#### Work request
Reproduce all the data, character for character.

(Data supplied begins)

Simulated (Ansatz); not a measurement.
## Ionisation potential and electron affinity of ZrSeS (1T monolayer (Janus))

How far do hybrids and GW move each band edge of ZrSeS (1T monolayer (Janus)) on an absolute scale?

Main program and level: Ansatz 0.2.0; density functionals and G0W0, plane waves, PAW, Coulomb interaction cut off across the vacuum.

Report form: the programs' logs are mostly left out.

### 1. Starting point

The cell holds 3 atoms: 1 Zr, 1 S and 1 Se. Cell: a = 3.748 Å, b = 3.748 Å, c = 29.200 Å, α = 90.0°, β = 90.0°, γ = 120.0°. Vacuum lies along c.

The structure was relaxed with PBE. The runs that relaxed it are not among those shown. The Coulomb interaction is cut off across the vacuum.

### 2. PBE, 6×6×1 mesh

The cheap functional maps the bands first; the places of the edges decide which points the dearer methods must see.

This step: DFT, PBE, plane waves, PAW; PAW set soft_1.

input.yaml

(Data supplied ends)

#### Answer area
Simulated (Ansatz); not a measurement.
## Ionisation potential and electron affinity of ZrSeS (1T monolayer (Janus))

How far do hybrids and GW move each band edge of ZrSeS (1T monolayer (Janus)) on an absolute scale?

Main program and level: Ansatz 0.2.0; density functionals and G0W0, plane waves, PAW, Coulomb interaction cut off across the vacuum.

Report form: the programs' logs are mostly left out.

### 1. Starting point

The cell holds 3 atoms: 1 Zr, 1 S and 1 Se. Cell: a = 3.748 Å, b = 3.748 Å, c = 29.200 Å, α = 90.0°, β = 90.0°, γ = 120.0°. Vacuum lies along c.

The structure was relaxed with PBE. The runs that relaxed it are not among those shown. The Coulomb interaction is cut off across the vacuum.

### 2. PBE, 6×6×1 mesh

The cheap functional maps the bands first; the places of the edges decide which points the dearer methods must see.

This step: DFT, PBE, plane waves, PAW; PAW set soft_1.

input.yaml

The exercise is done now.